-----
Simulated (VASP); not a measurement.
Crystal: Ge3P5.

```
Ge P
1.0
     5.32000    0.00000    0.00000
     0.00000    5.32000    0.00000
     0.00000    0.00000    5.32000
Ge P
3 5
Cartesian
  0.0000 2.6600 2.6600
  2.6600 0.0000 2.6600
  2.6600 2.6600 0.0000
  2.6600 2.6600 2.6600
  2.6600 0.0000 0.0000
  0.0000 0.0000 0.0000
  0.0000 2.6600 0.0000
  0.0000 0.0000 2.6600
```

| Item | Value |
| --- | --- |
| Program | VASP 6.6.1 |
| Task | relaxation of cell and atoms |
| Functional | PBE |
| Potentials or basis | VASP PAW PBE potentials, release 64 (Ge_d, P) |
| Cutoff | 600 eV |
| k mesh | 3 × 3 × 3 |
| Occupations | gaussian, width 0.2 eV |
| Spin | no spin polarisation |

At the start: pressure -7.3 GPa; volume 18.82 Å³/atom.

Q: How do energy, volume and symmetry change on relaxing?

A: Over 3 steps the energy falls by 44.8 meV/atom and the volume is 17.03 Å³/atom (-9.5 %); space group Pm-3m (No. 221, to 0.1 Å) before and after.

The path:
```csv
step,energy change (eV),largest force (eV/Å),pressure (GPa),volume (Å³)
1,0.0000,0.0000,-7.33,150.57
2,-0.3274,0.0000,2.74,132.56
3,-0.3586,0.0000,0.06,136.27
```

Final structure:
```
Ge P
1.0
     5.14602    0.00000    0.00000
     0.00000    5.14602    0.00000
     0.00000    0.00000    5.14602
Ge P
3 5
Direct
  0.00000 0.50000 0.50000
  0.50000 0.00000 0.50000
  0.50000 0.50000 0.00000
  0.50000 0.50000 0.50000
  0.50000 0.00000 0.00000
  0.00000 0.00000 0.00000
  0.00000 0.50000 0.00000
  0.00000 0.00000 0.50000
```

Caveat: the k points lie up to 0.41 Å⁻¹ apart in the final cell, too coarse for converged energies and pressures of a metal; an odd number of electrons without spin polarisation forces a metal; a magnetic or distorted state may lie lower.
-----

Action item
Only the lines from the start of the listing through the line with "width 0.2 eV |" should be repeated, each exactly as it stands.

Task response
Simulated (VASP); not a measurement.
Crystal: Ge3P5.

```
Ge P
1.0
     5.32000    0.00000    0.00000
     0.00000    5.32000    0.00000
     0.00000    0.00000    5.32000
Ge P
3 5
Cartesian
  0.0000 2.6600 2.6600
  2.6600 0.0000 2.6600
  2.6600 2.6600 0.0000
  2.6600 2.6600 2.6600
  2.6600 0.0000 0.0000
  0.0000 0.0000 0.0000
  0.0000 2.6600 0.0000
  0.0000 0.0000 2.6600
```

| Item | Value |
| --- | --- |
| Program | VASP 6.6.1 |
| Task | relaxation of cell and atoms |
| Functional | PBE |
| Potentials or basis | VASP PAW PBE potentials, release 64 (Ge_d, P) |
| Cutoff | 600 eV |
| k mesh | 3 × 3 × 3 |
| Occupations | gaussian, width 0.2 eV |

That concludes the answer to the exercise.